MATERIAL SHOWN
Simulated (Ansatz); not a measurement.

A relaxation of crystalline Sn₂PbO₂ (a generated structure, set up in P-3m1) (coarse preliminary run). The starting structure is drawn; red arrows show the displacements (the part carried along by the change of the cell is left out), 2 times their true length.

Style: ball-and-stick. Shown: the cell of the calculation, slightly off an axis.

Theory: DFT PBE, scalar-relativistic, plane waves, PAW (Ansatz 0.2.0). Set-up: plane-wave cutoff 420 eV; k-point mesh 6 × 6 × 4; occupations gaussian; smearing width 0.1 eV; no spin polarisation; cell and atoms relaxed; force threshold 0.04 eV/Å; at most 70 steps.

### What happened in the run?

ASSIGNED TASK
Set down, exactly as they appear above, all lines from the one that has "A relaxation of" down to the one that has "Theory: DFT PBE, scalar-relativistic, plane", including those two and no others.

EXERCISE RESULT
A relaxation of crystalline Sn₂PbO₂ (a generated structure, set up in P-3m1) (coarse preliminary run). The starting structure is drawn; red arrows show the displacements (the part carried along by the change of the cell is left out), 2 times their true length.

Style: ball-and-stick. Shown: the cell of the calculation, slightly off an axis.

Theory: DFT PBE, scalar-relativistic, plane waves, PAW (Ansatz 0.2.0). Set-up: plane-wave cutoff 420 eV; k-point mesh 6 × 6 × 4; occupations gaussian; smearing width 0.1 eV; no spin polarisation; cell and atoms relaxed; force threshold 0.04 eV/Å; at most 70 steps.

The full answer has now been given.